Source information START
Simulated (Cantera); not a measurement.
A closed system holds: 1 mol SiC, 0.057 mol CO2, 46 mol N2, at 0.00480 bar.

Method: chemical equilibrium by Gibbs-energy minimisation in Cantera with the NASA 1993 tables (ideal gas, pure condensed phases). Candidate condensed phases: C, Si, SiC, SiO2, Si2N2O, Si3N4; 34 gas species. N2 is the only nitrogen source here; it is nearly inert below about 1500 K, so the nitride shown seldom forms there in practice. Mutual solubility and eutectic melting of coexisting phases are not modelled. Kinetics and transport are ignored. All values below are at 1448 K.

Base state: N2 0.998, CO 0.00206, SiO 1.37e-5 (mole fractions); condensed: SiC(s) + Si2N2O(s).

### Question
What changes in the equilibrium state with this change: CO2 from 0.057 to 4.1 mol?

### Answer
Source information END

• [Required action]:
Above are the records; from them, give again exactly the lines from the one containing "Method: chemical equilibrium" through the one containing "What changes in", both included.

• [Task output]:
Method: chemical equilibrium by Gibbs-energy minimisation in Cantera with the NASA 1993 tables (ideal gas, pure condensed phases). Candidate condensed phases: C, Si, SiC, SiO2, Si2N2O, Si3N4; 34 gas species. N2 is the only nitrogen source here; it is nearly inert below about 1500 K, so the nitride shown seldom forms there in practice. Mutual solubility and eutectic melting of coexisting phases are not modelled. Kinetics and transport are ignored. All values below are at 1448 K.

Base state: N2 0.998, CO 0.00206, SiO 1.37e-5 (mole fractions); condensed: SiC(s) + Si2N2O(s).

### Question
What changes in the equilibrium state with this change: CO2 from 0.057 to 4.1 mol?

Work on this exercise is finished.